# DATA EXTRACT:
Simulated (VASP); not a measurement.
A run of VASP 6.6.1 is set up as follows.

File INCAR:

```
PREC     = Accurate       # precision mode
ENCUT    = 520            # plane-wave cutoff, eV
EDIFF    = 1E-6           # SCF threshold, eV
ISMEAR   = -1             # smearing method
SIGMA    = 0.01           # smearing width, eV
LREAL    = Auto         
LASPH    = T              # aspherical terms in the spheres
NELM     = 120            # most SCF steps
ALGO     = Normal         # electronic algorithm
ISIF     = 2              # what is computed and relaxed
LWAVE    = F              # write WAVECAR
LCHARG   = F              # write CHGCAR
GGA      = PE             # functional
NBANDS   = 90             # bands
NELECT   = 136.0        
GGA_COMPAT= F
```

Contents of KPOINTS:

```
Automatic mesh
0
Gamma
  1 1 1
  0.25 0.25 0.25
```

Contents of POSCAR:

# REQUIREMENT:
Please reproduce all of the records exactly as they stand.

# ANSWER SECTION:
Simulated (VASP); not a measurement.
A run of VASP 6.6.1 is set up as follows.

File INCAR:

```
PREC     = Accurate       # precision mode
ENCUT    = 520            # plane-wave cutoff, eV
EDIFF    = 1E-6           # SCF threshold, eV
ISMEAR   = -1             # smearing method
SIGMA    = 0.01           # smearing width, eV
LREAL    = Auto         
LASPH    = T              # aspherical terms in the spheres
NELM     = 120            # most SCF steps
ALGO     = Normal         # electronic algorithm
ISIF     = 2              # what is computed and relaxed
LWAVE    = F              # write WAVECAR
LCHARG   = F              # write CHGCAR
GGA      = PE             # functional
NBANDS   = 90             # bands
NELECT   = 136.0        
GGA_COMPAT= F
```

Contents of KPOINTS:

```
Automatic mesh
0
Gamma
  1 1 1
  0.25 0.25 0.25
```

Contents of POSCAR:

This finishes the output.